-------- MATERIAL SUPPLIED
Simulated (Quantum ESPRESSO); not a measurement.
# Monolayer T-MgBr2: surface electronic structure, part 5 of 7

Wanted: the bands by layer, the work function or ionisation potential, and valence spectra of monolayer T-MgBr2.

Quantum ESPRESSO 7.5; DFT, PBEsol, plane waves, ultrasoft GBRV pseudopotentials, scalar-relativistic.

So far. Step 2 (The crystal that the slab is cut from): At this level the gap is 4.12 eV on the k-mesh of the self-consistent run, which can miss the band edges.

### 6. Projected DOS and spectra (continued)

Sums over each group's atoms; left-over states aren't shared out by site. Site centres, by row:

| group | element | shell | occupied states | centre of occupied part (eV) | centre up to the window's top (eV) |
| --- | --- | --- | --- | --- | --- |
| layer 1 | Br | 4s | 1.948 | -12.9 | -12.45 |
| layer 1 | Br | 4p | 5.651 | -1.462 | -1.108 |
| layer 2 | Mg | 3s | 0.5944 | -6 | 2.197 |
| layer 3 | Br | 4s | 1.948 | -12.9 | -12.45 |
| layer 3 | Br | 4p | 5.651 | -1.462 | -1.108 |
----------------

WORK TASK:
Could the entries above be output once more, exactly as they are?

WRITTEN REPLY:
Simulated (Quantum ESPRESSO); not a measurement.
# Monolayer T-MgBr2: surface electronic structure, part 5 of 7

Wanted: the bands by layer, the work function or ionisation potential, and valence spectra of monolayer T-MgBr2.

Quantum ESPRESSO 7.5; DFT, PBEsol, plane waves, ultrasoft GBRV pseudopotentials, scalar-relativistic.

So far. Step 2 (The crystal that the slab is cut from): At this level the gap is 4.12 eV on the k-mesh of the self-consistent run, which can miss the band edges.

### 6. Projected DOS and spectra (continued)

Sums over each group's atoms; left-over states aren't shared out by site. Site centres, by row:

| group | element | shell | occupied states | centre of occupied part (eV) | centre up to the window's top (eV) |
| --- | --- | --- | --- | --- | --- |
| layer 1 | Br | 4s | 1.948 | -12.9 | -12.45 |
| layer 1 | Br | 4p | 5.651 | -1.462 | -1.108 |
| layer 2 | Mg | 3s | 0.5944 | -6 | 2.197 |
| layer 3 | Br | 4s | 1.948 | -12.9 | -12.45 |
| layer 3 | Br | 4p | 5.651 | -1.462 | -1.108 |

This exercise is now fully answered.